++++++++

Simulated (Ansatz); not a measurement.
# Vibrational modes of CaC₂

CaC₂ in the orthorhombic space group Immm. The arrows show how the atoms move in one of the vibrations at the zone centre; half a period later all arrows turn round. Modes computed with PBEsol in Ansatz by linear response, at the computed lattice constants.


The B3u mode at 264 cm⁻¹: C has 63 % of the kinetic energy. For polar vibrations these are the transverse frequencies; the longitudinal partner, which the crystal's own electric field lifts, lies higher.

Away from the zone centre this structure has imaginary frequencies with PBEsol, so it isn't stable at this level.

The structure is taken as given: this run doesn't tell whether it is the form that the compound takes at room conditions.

++++++++

Work order: Copy every record exactly as presented.

Answer space:
Simulated (Ansatz); not a measurement.
# Vibrational modes of CaC₂

CaC₂ in the orthorhombic space group Immm. The arrows show how the atoms move in one of the vibrations at the zone centre; half a period later all arrows turn round. Modes computed with PBEsol in Ansatz by linear response, at the computed lattice constants.


The B3u mode at 264 cm⁻¹: C has 63 % of the kinetic energy. For polar vibrations these are the transverse frequencies; the longitudinal partner, which the crystal's own electric field lifts, lies higher.

Away from the zone centre this structure has imaginary frequencies with PBEsol, so it isn't stable at this level.

The structure is taken as given: this run doesn't tell whether it is the form that the compound takes at room conditions.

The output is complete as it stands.